-- Assignment --
What you return must match the material exactly, with every line present.

====== Study material

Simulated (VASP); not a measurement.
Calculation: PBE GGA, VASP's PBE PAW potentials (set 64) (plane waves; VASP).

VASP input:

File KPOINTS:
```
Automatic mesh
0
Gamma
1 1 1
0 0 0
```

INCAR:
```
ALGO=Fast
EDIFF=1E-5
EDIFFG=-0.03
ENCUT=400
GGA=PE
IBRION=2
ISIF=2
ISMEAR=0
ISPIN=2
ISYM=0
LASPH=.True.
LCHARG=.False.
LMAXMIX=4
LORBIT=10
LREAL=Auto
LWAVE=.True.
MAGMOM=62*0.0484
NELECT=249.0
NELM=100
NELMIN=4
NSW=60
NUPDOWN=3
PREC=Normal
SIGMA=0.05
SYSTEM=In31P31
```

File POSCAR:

============

-- Your solution --
Simulated (VASP); not a measurement.
Calculation: PBE GGA, VASP's PBE PAW potentials (set 64) (plane waves; VASP).

VASP input:

File KPOINTS:
```
Automatic mesh
0
Gamma
1 1 1
0 0 0
```

INCAR:
```
ALGO=Fast
EDIFF=1E-5
EDIFFG=-0.03
ENCUT=400
GGA=PE
IBRION=2
ISIF=2
ISMEAR=0
ISPIN=2
ISYM=0
LASPH=.True.
LCHARG=.False.
LMAXMIX=4
LORBIT=10
LREAL=Auto
LWAVE=.True.
MAGMOM=62*0.0484
NELECT=249.0
NELM=100
NELMIN=4
NSW=60
NUPDOWN=3
PREC=Normal
SIGMA=0.05
SYSTEM=In31P31
```

File POSCAR:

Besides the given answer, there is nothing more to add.